▶ _ACTIVITY_:
Return each line of the material verbatim.

═══
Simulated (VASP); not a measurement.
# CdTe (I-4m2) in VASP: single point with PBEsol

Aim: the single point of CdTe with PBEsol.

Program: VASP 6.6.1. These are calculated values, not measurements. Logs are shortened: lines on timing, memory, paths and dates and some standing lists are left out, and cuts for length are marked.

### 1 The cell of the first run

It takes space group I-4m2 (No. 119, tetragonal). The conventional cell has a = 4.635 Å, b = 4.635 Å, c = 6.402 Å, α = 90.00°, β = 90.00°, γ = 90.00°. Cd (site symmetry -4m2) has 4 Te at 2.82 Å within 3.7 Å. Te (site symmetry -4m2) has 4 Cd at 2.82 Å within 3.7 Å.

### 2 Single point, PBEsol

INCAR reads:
═══

▶ _WRITTEN ANSWER_:
Simulated (VASP); not a measurement.
# CdTe (I-4m2) in VASP: single point with PBEsol

Aim: the single point of CdTe with PBEsol.

Program: VASP 6.6.1. These are calculated values, not measurements. Logs are shortened: lines on timing, memory, paths and dates and some standing lists are left out, and cuts for length are marked.

### 1 The cell of the first run

It takes space group I-4m2 (No. 119, tetragonal). The conventional cell has a = 4.635 Å, b = 4.635 Å, c = 6.402 Å, α = 90.00°, β = 90.00°, γ = 90.00°. Cd (site symmetry -4m2) has 4 Te at 2.82 Å within 3.7 Å. Te (site symmetry -4m2) has 4 Cd at 2.82 Å within 3.7 Å.

### 2 Single point, PBEsol

INCAR reads:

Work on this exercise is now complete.